THE DATA
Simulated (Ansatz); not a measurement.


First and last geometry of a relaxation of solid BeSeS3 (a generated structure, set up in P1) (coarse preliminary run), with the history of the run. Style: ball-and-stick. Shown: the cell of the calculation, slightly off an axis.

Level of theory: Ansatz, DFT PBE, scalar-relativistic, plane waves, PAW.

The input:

REQUIREMENT
The answer should reproduce each entry above in full.

YOUR RESPONSE
Simulated (Ansatz); not a measurement.


First and last geometry of a relaxation of solid BeSeS3 (a generated structure, set up in P1) (coarse preliminary run), with the history of the run. Style: ball-and-stick. Shown: the cell of the calculation, slightly off an axis.

Level of theory: Ansatz, DFT PBE, scalar-relativistic, plane waves, PAW.

The input:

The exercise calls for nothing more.